======== Material provided ========

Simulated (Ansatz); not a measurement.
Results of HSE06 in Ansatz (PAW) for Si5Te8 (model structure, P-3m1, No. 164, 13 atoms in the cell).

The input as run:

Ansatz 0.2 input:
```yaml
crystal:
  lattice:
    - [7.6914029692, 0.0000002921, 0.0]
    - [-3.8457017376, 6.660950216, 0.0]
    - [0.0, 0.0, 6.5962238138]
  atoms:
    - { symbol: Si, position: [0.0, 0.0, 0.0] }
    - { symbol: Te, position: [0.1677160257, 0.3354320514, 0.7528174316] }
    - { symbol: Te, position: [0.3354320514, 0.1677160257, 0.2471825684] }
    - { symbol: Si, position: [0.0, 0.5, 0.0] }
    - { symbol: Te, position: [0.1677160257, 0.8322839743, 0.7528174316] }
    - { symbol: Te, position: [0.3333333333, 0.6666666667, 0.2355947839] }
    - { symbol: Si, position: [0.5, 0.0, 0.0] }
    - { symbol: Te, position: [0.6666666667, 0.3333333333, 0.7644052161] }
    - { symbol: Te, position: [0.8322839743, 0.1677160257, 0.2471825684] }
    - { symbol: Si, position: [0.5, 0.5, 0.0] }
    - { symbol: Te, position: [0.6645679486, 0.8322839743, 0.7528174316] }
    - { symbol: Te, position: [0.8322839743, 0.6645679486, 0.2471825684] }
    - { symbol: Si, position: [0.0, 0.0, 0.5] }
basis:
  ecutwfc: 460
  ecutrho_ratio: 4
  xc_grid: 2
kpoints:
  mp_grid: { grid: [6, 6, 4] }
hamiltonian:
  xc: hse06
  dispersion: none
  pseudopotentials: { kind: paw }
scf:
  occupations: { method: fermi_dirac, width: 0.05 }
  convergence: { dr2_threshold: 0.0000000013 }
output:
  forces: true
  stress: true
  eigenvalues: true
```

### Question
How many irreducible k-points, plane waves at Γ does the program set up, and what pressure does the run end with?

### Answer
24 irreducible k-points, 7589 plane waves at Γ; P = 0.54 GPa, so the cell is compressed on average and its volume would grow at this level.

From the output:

========

Requirement
Please restate only the opening stretch of the records above: every line from the first through the one containing "24 irreducible k-points, 7589", exactly as written.

Task output
Simulated (Ansatz); not a measurement.
Results of HSE06 in Ansatz (PAW) for Si5Te8 (model structure, P-3m1, No. 164, 13 atoms in the cell).

The input as run:

Ansatz 0.2 input:
```yaml
crystal:
  lattice:
    - [7.6914029692, 0.0000002921, 0.0]
    - [-3.8457017376, 6.660950216, 0.0]
    - [0.0, 0.0, 6.5962238138]
  atoms:
    - { symbol: Si, position: [0.0, 0.0, 0.0] }
    - { symbol: Te, position: [0.1677160257, 0.3354320514, 0.7528174316] }
    - { symbol: Te, position: [0.3354320514, 0.1677160257, 0.2471825684] }
    - { symbol: Si, position: [0.0, 0.5, 0.0] }
    - { symbol: Te, position: [0.1677160257, 0.8322839743, 0.7528174316] }
    - { symbol: Te, position: [0.3333333333, 0.6666666667, 0.2355947839] }
    - { symbol: Si, position: [0.5, 0.0, 0.0] }
    - { symbol: Te, position: [0.6666666667, 0.3333333333, 0.7644052161] }
    - { symbol: Te, position: [0.8322839743, 0.1677160257, 0.2471825684] }
    - { symbol: Si, position: [0.5, 0.5, 0.0] }
    - { symbol: Te, position: [0.6645679486, 0.8322839743, 0.7528174316] }
    - { symbol: Te, position: [0.8322839743, 0.6645679486, 0.2471825684] }
    - { symbol: Si, position: [0.0, 0.0, 0.5] }
basis:
  ecutwfc: 460
  ecutrho_ratio: 4
  xc_grid: 2
kpoints:
  mp_grid: { grid: [6, 6, 4] }
hamiltonian:
  xc: hse06
  dispersion: none
  pseudopotentials: { kind: paw }
scf:
  occupations: { method: fermi_dirac, width: 0.05 }
  convergence: { dr2_threshold: 0.0000000013 }
output:
  forces: true
  stress: true
  eigenvalues: true
```

### Question
How many irreducible k-points, plane waves at Γ does the program set up, and what pressure does the run end with?

### Answer
24 irreducible k-points, 7589 plane waves at Γ; P = 0.54 GPa, so the cell is compressed on average and its volume would grow at this level.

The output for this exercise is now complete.